Requirement: Please repeat all of the listing exactly.

Extracted entries:
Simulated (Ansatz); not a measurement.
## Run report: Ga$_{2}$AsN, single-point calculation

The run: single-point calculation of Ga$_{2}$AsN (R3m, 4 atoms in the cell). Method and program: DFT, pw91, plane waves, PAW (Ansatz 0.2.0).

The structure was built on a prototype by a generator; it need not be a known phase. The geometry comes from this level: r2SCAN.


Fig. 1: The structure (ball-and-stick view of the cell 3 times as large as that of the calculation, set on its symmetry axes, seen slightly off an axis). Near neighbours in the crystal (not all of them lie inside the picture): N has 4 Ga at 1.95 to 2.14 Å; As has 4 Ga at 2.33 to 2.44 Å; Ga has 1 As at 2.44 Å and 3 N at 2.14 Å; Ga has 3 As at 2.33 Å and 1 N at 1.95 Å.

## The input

Your response:
Simulated (Ansatz); not a measurement.
## Run report: Ga$_{2}$AsN, single-point calculation

The run: single-point calculation of Ga$_{2}$AsN (R3m, 4 atoms in the cell). Method and program: DFT, pw91, plane waves, PAW (Ansatz 0.2.0).

The structure was built on a prototype by a generator; it need not be a known phase. The geometry comes from this level: r2SCAN.


Fig. 1: The structure (ball-and-stick view of the cell 3 times as large as that of the calculation, set on its symmetry axes, seen slightly off an axis). Near neighbours in the crystal (not all of them lie inside the picture): N has 4 Ga at 1.95 to 2.14 Å; As has 4 Ga at 2.33 to 2.44 Å; Ga has 1 As at 2.44 Å and 3 N at 2.14 Å; Ga has 3 As at 2.33 Å and 1 N at 1.95 Å.

## The input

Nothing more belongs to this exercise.